[Data extracts]
[Start of section]

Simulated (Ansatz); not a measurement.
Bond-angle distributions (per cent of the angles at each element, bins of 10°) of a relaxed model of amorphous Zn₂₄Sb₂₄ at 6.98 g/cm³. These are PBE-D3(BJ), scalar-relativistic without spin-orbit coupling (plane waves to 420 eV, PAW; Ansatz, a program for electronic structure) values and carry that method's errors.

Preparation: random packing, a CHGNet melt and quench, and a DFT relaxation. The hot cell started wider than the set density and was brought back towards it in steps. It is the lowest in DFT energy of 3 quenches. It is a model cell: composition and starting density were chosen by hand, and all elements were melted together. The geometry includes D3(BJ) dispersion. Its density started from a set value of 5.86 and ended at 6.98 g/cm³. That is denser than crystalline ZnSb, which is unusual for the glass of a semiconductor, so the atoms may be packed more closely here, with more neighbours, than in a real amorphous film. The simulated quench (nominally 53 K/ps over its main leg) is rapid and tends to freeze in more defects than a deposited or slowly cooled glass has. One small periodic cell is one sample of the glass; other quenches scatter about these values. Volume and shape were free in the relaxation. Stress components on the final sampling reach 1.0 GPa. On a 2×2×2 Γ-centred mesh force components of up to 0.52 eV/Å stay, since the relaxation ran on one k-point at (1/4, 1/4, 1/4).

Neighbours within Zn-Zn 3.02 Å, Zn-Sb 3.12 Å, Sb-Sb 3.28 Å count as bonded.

[End of section]

[Brief] From the records above, copy out the line with "Bond-angle distributions (per", the line with "Preparation: random packing, a", and every line between them, word for word.

[Problem solution]
Bond-angle distributions (per cent of the angles at each element, bins of 10°) of a relaxed model of amorphous Zn₂₄Sb₂₄ at 6.98 g/cm³. These are PBE-D3(BJ), scalar-relativistic without spin-orbit coupling (plane waves to 420 eV, PAW; Ansatz, a program for electronic structure) values and carry that method's errors.

Preparation: random packing, a CHGNet melt and quench, and a DFT relaxation. The hot cell started wider than the set density and was brought back towards it in steps. It is the lowest in DFT energy of 3 quenches. It is a model cell: composition and starting density were chosen by hand, and all elements were melted together. The geometry includes D3(BJ) dispersion. Its density started from a set value of 5.86 and ended at 6.98 g/cm³. That is denser than crystalline ZnSb, which is unusual for the glass of a semiconductor, so the atoms may be packed more closely here, with more neighbours, than in a real amorphous film. The simulated quench (nominally 53 K/ps over its main leg) is rapid and tends to freeze in more defects than a deposited or slowly cooled glass has. One small periodic cell is one sample of the glass; other quenches scatter about these values. Volume and shape were free in the relaxation. Stress components on the final sampling reach 1.0 GPa. On a 2×2×2 Γ-centred mesh force components of up to 0.52 eV/Å stay, since the relaxation ran on one k-point at (1/4, 1/4, 1/4).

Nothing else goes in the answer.